── SOURCE INFORMATION

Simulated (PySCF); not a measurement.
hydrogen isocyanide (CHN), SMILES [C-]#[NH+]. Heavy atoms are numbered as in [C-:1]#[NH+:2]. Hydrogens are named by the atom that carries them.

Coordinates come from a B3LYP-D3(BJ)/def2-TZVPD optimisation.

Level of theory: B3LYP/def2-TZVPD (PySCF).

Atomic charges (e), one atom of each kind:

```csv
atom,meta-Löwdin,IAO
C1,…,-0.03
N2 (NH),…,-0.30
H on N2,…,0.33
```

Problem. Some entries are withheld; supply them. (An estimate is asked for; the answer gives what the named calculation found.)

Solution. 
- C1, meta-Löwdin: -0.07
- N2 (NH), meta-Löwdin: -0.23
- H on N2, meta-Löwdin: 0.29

────

Please copy, exactly and with nothing else, the lines above beginning at the line that has "Level of theory: B3LYP/def2-TZVPD (PySCF)." and ending with the line that has "- N2 (NH), meta-Löwdin: -0.23".

Level of theory: B3LYP/def2-TZVPD (PySCF).

Atomic charges (e), one atom of each kind:

```csv
atom,meta-Löwdin,IAO
C1,…,-0.03
N2 (NH),…,-0.30
H on N2,…,0.33
```

Problem. Some entries are withheld; supply them. (An estimate is asked for; the answer gives what the named calculation found.)

Solution. 
- C1, meta-Löwdin: -0.07
- N2 (NH), meta-Löwdin: -0.23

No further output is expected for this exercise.